** Recorded data **
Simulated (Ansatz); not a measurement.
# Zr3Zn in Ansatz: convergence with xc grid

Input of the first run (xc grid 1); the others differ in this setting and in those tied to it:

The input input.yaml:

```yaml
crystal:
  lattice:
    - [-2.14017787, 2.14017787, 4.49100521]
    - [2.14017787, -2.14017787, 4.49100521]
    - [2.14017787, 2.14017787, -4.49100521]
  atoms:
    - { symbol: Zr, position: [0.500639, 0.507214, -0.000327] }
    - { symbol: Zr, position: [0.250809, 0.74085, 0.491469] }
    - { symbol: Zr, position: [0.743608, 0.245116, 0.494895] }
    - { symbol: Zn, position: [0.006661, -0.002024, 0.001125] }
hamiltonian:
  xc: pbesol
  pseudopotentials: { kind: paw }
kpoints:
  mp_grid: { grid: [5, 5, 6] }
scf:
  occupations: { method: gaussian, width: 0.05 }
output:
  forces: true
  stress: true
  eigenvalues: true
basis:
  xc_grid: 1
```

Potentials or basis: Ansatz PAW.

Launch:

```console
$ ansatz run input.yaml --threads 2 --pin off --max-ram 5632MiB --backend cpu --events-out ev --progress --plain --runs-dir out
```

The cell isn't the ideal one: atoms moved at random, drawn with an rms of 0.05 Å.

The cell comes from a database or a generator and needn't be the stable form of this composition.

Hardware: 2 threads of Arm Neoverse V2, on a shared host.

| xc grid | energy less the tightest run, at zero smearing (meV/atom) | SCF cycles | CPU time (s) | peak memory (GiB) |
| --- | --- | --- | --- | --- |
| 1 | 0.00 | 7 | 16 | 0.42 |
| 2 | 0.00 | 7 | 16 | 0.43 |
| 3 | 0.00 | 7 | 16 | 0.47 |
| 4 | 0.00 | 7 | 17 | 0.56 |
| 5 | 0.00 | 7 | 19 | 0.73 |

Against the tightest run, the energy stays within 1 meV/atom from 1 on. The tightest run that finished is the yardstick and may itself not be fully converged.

** Task item **
Start at the first line of the entries above. Set down each line exactly through the one with "19 | 0.73 |", and stop there.

** Your solution **
Simulated (Ansatz); not a measurement.
# Zr3Zn in Ansatz: convergence with xc grid

Input of the first run (xc grid 1); the others differ in this setting and in those tied to it:

The input input.yaml:

```yaml
crystal:
  lattice:
    - [-2.14017787, 2.14017787, 4.49100521]
    - [2.14017787, -2.14017787, 4.49100521]
    - [2.14017787, 2.14017787, -4.49100521]
  atoms:
    - { symbol: Zr, position: [0.500639, 0.507214, -0.000327] }
    - { symbol: Zr, position: [0.250809, 0.74085, 0.491469] }
    - { symbol: Zr, position: [0.743608, 0.245116, 0.494895] }
    - { symbol: Zn, position: [0.006661, -0.002024, 0.001125] }
hamiltonian:
  xc: pbesol
  pseudopotentials: { kind: paw }
kpoints:
  mp_grid: { grid: [5, 5, 6] }
scf:
  occupations: { method: gaussian, width: 0.05 }
output:
  forces: true
  stress: true
  eigenvalues: true
basis:
  xc_grid: 1
```

Potentials or basis: Ansatz PAW.

Launch:

```console
$ ansatz run input.yaml --threads 2 --pin off --max-ram 5632MiB --backend cpu --events-out ev --progress --plain --runs-dir out
```

The cell isn't the ideal one: atoms moved at random, drawn with an rms of 0.05 Å.

The cell comes from a database or a generator and needn't be the stable form of this composition.

Hardware: 2 threads of Arm Neoverse V2, on a shared host.

| xc grid | energy less the tightest run, at zero smearing (meV/atom) | SCF cycles | CPU time (s) | peak memory (GiB) |
| --- | --- | --- | --- | --- |
| 1 | 0.00 | 7 | 16 | 0.42 |
| 2 | 0.00 | 7 | 16 | 0.43 |
| 3 | 0.00 | 7 | 16 | 0.47 |
| 4 | 0.00 | 7 | 17 | 0.56 |
| 5 | 0.00 | 7 | 19 | 0.73 |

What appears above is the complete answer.